※
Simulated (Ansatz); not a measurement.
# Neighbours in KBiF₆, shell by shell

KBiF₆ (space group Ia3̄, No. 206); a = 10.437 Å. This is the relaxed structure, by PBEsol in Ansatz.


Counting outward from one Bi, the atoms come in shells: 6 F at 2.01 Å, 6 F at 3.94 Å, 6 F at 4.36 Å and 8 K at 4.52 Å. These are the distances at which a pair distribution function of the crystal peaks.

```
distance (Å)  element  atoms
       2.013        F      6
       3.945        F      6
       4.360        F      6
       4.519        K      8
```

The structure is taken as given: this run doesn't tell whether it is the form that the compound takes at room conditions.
※

● **WORK TASK**:
Above are the entries; give them back verbatim.

● **SOLUTION**:
Simulated (Ansatz); not a measurement.
# Neighbours in KBiF₆, shell by shell

KBiF₆ (space group Ia3̄, No. 206); a = 10.437 Å. This is the relaxed structure, by PBEsol in Ansatz.


Counting outward from one Bi, the atoms come in shells: 6 F at 2.01 Å, 6 F at 3.94 Å, 6 F at 4.36 Å and 8 K at 4.52 Å. These are the distances at which a pair distribution function of the crystal peaks.

```
distance (Å)  element  atoms
       2.013        F      6
       3.945        F      6
       4.360        F      6
       4.519        K      8
```

The structure is taken as given: this run doesn't tell whether it is the form that the compound takes at room conditions.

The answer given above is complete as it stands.